▶ **Task item**: To complete the exercise, write out all the data exactly.

▶ **Supplied records**:
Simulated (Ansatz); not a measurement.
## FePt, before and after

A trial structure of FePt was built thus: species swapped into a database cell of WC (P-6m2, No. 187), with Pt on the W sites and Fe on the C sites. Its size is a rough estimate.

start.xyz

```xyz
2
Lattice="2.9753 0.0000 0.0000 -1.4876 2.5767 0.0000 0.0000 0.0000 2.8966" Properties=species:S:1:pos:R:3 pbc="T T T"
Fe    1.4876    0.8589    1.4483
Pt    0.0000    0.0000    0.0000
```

▶ **Response box**:
Simulated (Ansatz); not a measurement.
## FePt, before and after

A trial structure of FePt was built thus: species swapped into a database cell of WC (P-6m2, No. 187), with Pt on the W sites and Fe on the C sites. Its size is a rough estimate.

start.xyz

```xyz
2
Lattice="2.9753 0.0000 0.0000 -1.4876 2.5767 0.0000 0.0000 0.0000 2.8966" Properties=species:S:1:pos:R:3 pbc="T T T"
Fe    1.4876    0.8589    1.4483
Pt    0.0000    0.0000    0.0000
```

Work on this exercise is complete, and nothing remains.